★ ★ ★ ★ ★ ★ ★
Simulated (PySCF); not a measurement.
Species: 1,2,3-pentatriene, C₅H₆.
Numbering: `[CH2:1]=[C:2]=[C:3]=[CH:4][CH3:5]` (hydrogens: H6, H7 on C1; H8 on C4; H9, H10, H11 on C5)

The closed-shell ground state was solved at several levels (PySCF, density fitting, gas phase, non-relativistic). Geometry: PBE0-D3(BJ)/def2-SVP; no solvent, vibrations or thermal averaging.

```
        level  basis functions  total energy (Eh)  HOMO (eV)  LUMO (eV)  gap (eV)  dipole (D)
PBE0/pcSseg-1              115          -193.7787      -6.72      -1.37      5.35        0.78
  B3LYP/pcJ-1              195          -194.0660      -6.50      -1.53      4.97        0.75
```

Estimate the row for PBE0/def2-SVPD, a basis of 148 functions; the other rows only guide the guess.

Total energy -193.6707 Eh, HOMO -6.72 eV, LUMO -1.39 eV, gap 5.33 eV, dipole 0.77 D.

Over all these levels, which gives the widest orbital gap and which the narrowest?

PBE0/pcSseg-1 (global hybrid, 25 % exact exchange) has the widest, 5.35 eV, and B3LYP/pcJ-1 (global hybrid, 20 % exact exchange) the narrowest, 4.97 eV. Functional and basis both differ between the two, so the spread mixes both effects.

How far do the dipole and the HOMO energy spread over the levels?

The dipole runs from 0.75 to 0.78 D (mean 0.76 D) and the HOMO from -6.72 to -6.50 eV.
★ ★ ★ ★ ★ ★ ★

== WORK REQUEST ==
All lines of the data above must be returned exactly.

== SOLUTION ==
Simulated (PySCF); not a measurement.
Species: 1,2,3-pentatriene, C₅H₆.
Numbering: `[CH2:1]=[C:2]=[C:3]=[CH:4][CH3:5]` (hydrogens: H6, H7 on C1; H8 on C4; H9, H10, H11 on C5)

The closed-shell ground state was solved at several levels (PySCF, density fitting, gas phase, non-relativistic). Geometry: PBE0-D3(BJ)/def2-SVP; no solvent, vibrations or thermal averaging.

```
        level  basis functions  total energy (Eh)  HOMO (eV)  LUMO (eV)  gap (eV)  dipole (D)
PBE0/pcSseg-1              115          -193.7787      -6.72      -1.37      5.35        0.78
  B3LYP/pcJ-1              195          -194.0660      -6.50      -1.53      4.97        0.75
```

Estimate the row for PBE0/def2-SVPD, a basis of 148 functions; the other rows only guide the guess.

Total energy -193.6707 Eh, HOMO -6.72 eV, LUMO -1.39 eV, gap 5.33 eV, dipole 0.77 D.

Over all these levels, which gives the widest orbital gap and which the narrowest?

PBE0/pcSseg-1 (global hybrid, 25 % exact exchange) has the widest, 5.35 eV, and B3LYP/pcJ-1 (global hybrid, 20 % exact exchange) the narrowest, 4.97 eV. Functional and basis both differ between the two, so the spread mixes both effects.

How far do the dipole and the HOMO energy spread over the levels?

The dipole runs from 0.75 to 0.78 D (mean 0.76 D) and the HOMO from -6.72 to -6.50 eV.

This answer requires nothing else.